• **Required action**
Nothing beyond the line containing "A. LaB6, Pm-3m" should be printed; print each line exactly from the first line of the listing below through it.

···

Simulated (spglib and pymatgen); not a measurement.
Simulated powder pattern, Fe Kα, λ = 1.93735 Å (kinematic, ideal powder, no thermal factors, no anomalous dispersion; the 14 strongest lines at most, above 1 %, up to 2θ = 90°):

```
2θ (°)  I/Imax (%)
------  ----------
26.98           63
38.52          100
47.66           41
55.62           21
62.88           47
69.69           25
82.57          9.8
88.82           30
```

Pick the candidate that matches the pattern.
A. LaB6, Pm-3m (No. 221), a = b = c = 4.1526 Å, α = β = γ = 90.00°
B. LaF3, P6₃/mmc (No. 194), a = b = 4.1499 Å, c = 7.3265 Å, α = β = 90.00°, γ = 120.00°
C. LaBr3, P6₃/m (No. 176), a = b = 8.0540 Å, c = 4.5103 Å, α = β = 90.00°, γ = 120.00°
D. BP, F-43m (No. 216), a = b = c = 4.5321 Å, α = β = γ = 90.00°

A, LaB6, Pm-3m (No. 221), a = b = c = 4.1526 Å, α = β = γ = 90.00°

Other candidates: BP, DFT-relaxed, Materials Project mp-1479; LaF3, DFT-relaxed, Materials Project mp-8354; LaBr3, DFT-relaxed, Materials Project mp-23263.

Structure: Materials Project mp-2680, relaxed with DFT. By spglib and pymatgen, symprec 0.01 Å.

···

• **Exercise output**
Simulated (spglib and pymatgen); not a measurement.
Simulated powder pattern, Fe Kα, λ = 1.93735 Å (kinematic, ideal powder, no thermal factors, no anomalous dispersion; the 14 strongest lines at most, above 1 %, up to 2θ = 90°):

```
2θ (°)  I/Imax (%)
------  ----------
26.98           63
38.52          100
47.66           41
55.62           21
62.88           47
69.69           25
82.57          9.8
88.82           30
```

Pick the candidate that matches the pattern.
A. LaB6, Pm-3m (No. 221), a = b = c = 4.1526 Å, α = β = γ = 90.00°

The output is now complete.